- [Records supplied]:
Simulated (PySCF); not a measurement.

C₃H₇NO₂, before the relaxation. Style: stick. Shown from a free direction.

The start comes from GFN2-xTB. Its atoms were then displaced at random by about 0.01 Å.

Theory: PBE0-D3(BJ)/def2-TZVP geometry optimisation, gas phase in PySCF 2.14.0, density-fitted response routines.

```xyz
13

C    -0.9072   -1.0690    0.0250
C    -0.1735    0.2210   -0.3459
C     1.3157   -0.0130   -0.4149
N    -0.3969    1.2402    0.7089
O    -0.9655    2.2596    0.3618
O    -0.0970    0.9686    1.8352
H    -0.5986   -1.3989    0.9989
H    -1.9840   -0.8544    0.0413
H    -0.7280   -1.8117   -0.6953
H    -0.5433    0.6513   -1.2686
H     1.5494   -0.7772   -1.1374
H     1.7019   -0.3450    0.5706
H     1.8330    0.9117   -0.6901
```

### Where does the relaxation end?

- [Brief]: Everything from the first line of the data through the line containing "The start comes" should be echoed exactly. Add nothing.

- [Exercise solution]:
Simulated (PySCF); not a measurement.

C₃H₇NO₂, before the relaxation. Style: stick. Shown from a free direction.

The start comes from GFN2-xTB. Its atoms were then displaced at random by about 0.01 Å.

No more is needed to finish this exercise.